> _DATA FOR REVIEW_:
━━━━

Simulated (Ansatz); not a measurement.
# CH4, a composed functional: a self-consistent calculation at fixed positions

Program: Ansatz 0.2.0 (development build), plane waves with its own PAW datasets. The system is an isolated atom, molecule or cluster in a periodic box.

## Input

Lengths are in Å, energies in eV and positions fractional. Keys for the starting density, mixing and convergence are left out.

━━━━

> _REQUIRED ACTION_:
All the entries above are to be transcribed without any alteration.

> _EXERCISE RESULT_:
Simulated (Ansatz); not a measurement.
# CH4, a composed functional: a self-consistent calculation at fixed positions

Program: Ansatz 0.2.0 (development build), plane waves with its own PAW datasets. The system is an isolated atom, molecule or cluster in a periodic box.

## Input

Lengths are in Å, energies in eV and positions fractional. Keys for the starting density, mixing and convergence are left out.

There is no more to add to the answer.